Record set:
::::::
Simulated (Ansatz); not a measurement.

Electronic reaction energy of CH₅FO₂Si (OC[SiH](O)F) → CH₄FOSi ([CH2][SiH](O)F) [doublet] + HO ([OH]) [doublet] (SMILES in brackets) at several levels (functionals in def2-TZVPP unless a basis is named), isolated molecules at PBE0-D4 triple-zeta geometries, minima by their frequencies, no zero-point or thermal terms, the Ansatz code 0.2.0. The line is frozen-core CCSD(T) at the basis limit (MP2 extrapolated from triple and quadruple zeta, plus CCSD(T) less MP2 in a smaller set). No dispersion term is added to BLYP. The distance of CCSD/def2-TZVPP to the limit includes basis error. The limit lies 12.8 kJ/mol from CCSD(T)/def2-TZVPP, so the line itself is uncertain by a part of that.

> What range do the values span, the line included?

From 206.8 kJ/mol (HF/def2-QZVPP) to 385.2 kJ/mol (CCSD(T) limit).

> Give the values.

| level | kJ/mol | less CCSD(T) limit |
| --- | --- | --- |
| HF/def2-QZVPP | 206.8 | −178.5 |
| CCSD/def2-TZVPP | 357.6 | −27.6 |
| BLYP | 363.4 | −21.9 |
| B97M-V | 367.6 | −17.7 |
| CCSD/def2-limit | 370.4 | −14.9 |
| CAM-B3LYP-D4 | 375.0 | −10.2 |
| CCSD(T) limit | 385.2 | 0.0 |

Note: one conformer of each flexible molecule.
::::::

Required action: Your reply must contain each entry, reproduced exactly.

Exercise answer:
Simulated (Ansatz); not a measurement.

Electronic reaction energy of CH₅FO₂Si (OC[SiH](O)F) → CH₄FOSi ([CH2][SiH](O)F) [doublet] + HO ([OH]) [doublet] (SMILES in brackets) at several levels (functionals in def2-TZVPP unless a basis is named), isolated molecules at PBE0-D4 triple-zeta geometries, minima by their frequencies, no zero-point or thermal terms, the Ansatz code 0.2.0. The line is frozen-core CCSD(T) at the basis limit (MP2 extrapolated from triple and quadruple zeta, plus CCSD(T) less MP2 in a smaller set). No dispersion term is added to BLYP. The distance of CCSD/def2-TZVPP to the limit includes basis error. The limit lies 12.8 kJ/mol from CCSD(T)/def2-TZVPP, so the line itself is uncertain by a part of that.

> What range do the values span, the line included?

From 206.8 kJ/mol (HF/def2-QZVPP) to 385.2 kJ/mol (CCSD(T) limit).

> Give the values.

| level | kJ/mol | less CCSD(T) limit |
| --- | --- | --- |
| HF/def2-QZVPP | 206.8 | −178.5 |
| CCSD/def2-TZVPP | 357.6 | −27.6 |
| BLYP | 363.4 | −21.9 |
| B97M-V | 367.6 | −17.7 |
| CCSD/def2-limit | 370.4 | −14.9 |
| CAM-B3LYP-D4 | 375.0 | −10.2 |
| CCSD(T) limit | 385.2 | 0.0 |

Note: one conformer of each flexible molecule.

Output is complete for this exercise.